##### RECORD EXCERPTS

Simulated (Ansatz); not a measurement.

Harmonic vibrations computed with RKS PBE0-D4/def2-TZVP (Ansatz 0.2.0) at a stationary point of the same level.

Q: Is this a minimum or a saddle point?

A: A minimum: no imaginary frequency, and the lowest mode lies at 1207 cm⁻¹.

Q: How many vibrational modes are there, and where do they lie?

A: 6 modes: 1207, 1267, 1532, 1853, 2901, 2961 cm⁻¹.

##########

Each line from the top of the material above through the line with "Q: How many" must be echoed exactly, and no other line.

Simulated (Ansatz); not a measurement.

Harmonic vibrations computed with RKS PBE0-D4/def2-TZVP (Ansatz 0.2.0) at a stationary point of the same level.

Q: Is this a minimum or a saddle point?

A: A minimum: no imaginary frequency, and the lowest mode lies at 1207 cm⁻¹.

Q: How many vibrational modes are there, and where do they lie?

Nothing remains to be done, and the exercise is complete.